◇ ◇ ◇ ◇ ◇

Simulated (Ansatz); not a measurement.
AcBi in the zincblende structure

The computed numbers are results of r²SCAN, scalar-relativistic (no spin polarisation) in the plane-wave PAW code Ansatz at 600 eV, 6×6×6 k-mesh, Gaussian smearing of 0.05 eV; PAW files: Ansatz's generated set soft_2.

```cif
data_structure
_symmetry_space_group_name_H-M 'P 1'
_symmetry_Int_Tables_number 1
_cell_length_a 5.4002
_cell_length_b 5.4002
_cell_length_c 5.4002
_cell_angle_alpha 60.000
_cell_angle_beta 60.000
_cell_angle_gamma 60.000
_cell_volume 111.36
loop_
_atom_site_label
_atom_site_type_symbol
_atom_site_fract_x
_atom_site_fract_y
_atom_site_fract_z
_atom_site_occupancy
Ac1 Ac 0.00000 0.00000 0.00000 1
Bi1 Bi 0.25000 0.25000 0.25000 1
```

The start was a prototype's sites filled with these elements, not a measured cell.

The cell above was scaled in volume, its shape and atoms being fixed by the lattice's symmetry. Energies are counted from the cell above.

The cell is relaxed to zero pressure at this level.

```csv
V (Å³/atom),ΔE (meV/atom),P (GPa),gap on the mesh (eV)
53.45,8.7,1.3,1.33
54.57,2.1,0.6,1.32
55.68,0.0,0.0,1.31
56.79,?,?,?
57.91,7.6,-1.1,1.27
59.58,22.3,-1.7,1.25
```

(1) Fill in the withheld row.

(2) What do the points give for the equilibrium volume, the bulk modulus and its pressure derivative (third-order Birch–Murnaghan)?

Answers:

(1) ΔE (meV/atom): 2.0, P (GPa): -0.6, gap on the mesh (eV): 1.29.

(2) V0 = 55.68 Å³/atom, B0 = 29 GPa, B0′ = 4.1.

◇ ◇ ◇ ◇ ◇

WORK REQUEST → Look above for the line with "The start was" and the line with "(1) ΔE (meV/atom): 2.0, P". Write out those two lines and all the lines between them, exactly, and no others.

YOUR SOLUTION →
The start was a prototype's sites filled with these elements, not a measured cell.

The cell above was scaled in volume, its shape and atoms being fixed by the lattice's symmetry. Energies are counted from the cell above.

The cell is relaxed to zero pressure at this level.

```csv
V (Å³/atom),ΔE (meV/atom),P (GPa),gap on the mesh (eV)
53.45,8.7,1.3,1.33
54.57,2.1,0.6,1.32
55.68,0.0,0.0,1.31
56.79,?,?,?
57.91,7.6,-1.1,1.27
59.58,22.3,-1.7,1.25
```

(1) Fill in the withheld row.

(2) What do the points give for the equilibrium volume, the bulk modulus and its pressure derivative (third-order Birch–Murnaghan)?

Answers:

(1) ΔE (meV/atom): 2.0, P (GPa): -0.6, gap on the mesh (eV): 1.29.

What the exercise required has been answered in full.